BEGIN Source information

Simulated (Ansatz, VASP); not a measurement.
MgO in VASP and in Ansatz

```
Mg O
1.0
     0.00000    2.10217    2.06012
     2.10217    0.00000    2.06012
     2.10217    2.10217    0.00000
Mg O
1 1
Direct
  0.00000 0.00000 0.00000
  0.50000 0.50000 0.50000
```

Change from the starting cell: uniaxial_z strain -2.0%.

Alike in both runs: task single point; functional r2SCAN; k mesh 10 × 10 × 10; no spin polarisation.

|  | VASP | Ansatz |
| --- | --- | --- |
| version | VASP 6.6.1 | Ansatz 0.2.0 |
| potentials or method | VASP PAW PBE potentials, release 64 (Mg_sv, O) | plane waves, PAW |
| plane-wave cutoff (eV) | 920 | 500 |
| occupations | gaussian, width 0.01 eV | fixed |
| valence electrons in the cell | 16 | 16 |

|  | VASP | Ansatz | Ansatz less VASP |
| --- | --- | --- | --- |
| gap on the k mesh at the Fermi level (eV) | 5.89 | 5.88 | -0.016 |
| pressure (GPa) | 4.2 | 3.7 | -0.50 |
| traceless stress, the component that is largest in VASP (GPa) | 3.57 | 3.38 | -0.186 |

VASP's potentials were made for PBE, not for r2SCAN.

END Source information

* Required action
Print, exactly as written, the first line of the records above and each line after it until the line with "3.7 | -0.50 |", which is printed too.

* Exercise answer
Simulated (Ansatz, VASP); not a measurement.
MgO in VASP and in Ansatz

```
Mg O
1.0
     0.00000    2.10217    2.06012
     2.10217    0.00000    2.06012
     2.10217    2.10217    0.00000
Mg O
1 1
Direct
  0.00000 0.00000 0.00000
  0.50000 0.50000 0.50000
```

Change from the starting cell: uniaxial_z strain -2.0%.

Alike in both runs: task single point; functional r2SCAN; k mesh 10 × 10 × 10; no spin polarisation.

|  | VASP | Ansatz |
| --- | --- | --- |
| version | VASP 6.6.1 | Ansatz 0.2.0 |
| potentials or method | VASP PAW PBE potentials, release 64 (Mg_sv, O) | plane waves, PAW |
| plane-wave cutoff (eV) | 920 | 500 |
| occupations | gaussian, width 0.01 eV | fixed |
| valence electrons in the cell | 16 | 16 |

|  | VASP | Ansatz | Ansatz less VASP |
| --- | --- | --- | --- |
| gap on the k mesh at the Fermi level (eV) | 5.89 | 5.88 | -0.016 |
| pressure (GPa) | 4.2 | 3.7 | -0.50 |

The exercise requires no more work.